_Work task:_ Starting at the first line of the data below, repeat each line word for word up to and including the line with "Cu Kα1 powder".

▬▬▬▬▬▬▬▬▬▬
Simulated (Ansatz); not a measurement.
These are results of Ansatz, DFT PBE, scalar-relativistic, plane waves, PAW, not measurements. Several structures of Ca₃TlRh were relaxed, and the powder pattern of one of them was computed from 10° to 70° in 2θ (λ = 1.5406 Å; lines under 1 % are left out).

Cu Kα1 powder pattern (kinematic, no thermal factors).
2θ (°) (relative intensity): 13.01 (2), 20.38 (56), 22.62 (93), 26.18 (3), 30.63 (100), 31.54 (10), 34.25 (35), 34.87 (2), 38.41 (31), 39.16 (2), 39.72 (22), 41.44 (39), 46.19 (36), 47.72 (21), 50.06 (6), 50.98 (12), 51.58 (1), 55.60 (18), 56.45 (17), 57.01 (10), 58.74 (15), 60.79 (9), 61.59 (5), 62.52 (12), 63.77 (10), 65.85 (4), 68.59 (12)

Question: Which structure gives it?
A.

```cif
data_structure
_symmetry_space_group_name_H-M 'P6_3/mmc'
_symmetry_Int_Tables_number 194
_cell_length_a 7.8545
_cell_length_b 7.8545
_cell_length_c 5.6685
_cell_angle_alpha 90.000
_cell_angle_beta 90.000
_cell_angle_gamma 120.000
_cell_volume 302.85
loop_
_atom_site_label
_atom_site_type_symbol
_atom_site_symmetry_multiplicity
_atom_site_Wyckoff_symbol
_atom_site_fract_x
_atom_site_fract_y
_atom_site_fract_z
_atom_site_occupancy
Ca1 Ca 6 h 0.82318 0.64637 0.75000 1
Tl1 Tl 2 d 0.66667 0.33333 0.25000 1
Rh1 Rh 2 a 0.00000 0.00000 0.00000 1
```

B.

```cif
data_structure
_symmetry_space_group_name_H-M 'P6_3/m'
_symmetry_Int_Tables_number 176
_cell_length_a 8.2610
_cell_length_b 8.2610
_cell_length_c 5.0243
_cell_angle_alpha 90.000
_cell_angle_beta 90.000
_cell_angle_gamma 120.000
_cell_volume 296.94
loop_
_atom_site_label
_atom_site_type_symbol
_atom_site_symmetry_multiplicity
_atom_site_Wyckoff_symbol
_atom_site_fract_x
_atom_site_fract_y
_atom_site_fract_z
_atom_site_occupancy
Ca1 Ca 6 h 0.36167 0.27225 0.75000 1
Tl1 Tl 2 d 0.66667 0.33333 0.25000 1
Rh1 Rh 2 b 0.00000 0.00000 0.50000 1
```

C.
▬▬▬▬▬▬▬▬▬▬

_Answer box:_
Simulated (Ansatz); not a measurement.
These are results of Ansatz, DFT PBE, scalar-relativistic, plane waves, PAW, not measurements. Several structures of Ca₃TlRh were relaxed, and the powder pattern of one of them was computed from 10° to 70° in 2θ (λ = 1.5406 Å; lines under 1 % are left out).

Cu Kα1 powder pattern (kinematic, no thermal factors).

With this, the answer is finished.